::::

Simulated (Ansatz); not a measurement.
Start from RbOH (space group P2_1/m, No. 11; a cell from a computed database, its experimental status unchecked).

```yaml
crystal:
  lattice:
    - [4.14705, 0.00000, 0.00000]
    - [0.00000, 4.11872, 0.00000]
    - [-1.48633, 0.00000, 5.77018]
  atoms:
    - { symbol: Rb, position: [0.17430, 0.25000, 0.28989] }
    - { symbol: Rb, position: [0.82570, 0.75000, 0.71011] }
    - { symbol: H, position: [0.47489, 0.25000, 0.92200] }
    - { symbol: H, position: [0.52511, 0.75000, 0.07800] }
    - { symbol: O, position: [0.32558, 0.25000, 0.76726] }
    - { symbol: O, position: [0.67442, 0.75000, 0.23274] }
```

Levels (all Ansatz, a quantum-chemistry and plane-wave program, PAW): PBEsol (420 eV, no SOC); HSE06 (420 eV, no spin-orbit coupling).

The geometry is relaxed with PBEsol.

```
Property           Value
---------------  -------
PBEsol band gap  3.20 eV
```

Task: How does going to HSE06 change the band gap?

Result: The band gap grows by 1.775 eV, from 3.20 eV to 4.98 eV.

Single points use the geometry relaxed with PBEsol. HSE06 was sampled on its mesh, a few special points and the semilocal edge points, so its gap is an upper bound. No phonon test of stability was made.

::::

WORK ITEM: Please give back only the lines between the first line of the entries and the line with "Result: The band", both ends included, word for word.

WRITTEN SOLUTION:
Simulated (Ansatz); not a measurement.
Start from RbOH (space group P2_1/m, No. 11; a cell from a computed database, its experimental status unchecked).

```yaml
crystal:
  lattice:
    - [4.14705, 0.00000, 0.00000]
    - [0.00000, 4.11872, 0.00000]
    - [-1.48633, 0.00000, 5.77018]
  atoms:
    - { symbol: Rb, position: [0.17430, 0.25000, 0.28989] }
    - { symbol: Rb, position: [0.82570, 0.75000, 0.71011] }
    - { symbol: H, position: [0.47489, 0.25000, 0.92200] }
    - { symbol: H, position: [0.52511, 0.75000, 0.07800] }
    - { symbol: O, position: [0.32558, 0.25000, 0.76726] }
    - { symbol: O, position: [0.67442, 0.75000, 0.23274] }
```

Levels (all Ansatz, a quantum-chemistry and plane-wave program, PAW): PBEsol (420 eV, no SOC); HSE06 (420 eV, no spin-orbit coupling).

The geometry is relaxed with PBEsol.

```
Property           Value
---------------  -------
PBEsol band gap  3.20 eV
```

Task: How does going to HSE06 change the band gap?

Result: The band gap grows by 1.775 eV, from 3.20 eV to 4.98 eV.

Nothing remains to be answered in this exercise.